» **Work task**: Set down every line below, word for word.

» **Records shown**:
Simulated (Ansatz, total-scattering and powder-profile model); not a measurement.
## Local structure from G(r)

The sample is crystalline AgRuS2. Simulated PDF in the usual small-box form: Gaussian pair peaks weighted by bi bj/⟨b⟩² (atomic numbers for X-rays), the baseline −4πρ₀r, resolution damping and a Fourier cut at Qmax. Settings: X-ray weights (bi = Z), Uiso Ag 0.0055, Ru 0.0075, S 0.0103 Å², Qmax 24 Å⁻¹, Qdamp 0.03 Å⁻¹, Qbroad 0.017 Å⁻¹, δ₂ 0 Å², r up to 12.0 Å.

» **Answer section**:
Simulated (Ansatz, total-scattering and powder-profile model); not a measurement.
## Local structure from G(r)

The sample is crystalline AgRuS2. Simulated PDF in the usual small-box form: Gaussian pair peaks weighted by bi bj/⟨b⟩² (atomic numbers for X-rays), the baseline −4πρ₀r, resolution damping and a Fourier cut at Qmax. Settings: X-ray weights (bi = Z), Uiso Ag 0.0055, Ru 0.0075, S 0.0103 Å², Qmax 24 Å⁻¹, Qdamp 0.03 Å⁻¹, Qbroad 0.017 Å⁻¹, δ₂ 0 Å², r up to 12.0 Å.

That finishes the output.